__Activity__
Set down exactly, from the records below, the line with "- surface energy before relaxation: 0.82 J/m²" through the line with "- energy released by relaxation: 0.12 eV", and nothing else.

:: Recorded data ::

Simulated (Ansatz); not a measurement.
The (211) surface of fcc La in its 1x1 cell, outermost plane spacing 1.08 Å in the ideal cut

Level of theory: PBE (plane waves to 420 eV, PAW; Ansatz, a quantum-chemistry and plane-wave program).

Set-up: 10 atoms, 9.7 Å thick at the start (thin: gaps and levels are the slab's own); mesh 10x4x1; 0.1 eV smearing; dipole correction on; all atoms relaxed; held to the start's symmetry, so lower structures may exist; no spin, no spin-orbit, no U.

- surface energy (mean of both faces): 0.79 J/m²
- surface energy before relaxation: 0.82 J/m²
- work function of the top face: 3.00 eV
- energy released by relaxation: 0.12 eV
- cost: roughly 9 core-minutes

:::

__Task output__
- surface energy before relaxation: 0.82 J/m²
- work function of the top face: 3.00 eV
- energy released by relaxation: 0.12 eV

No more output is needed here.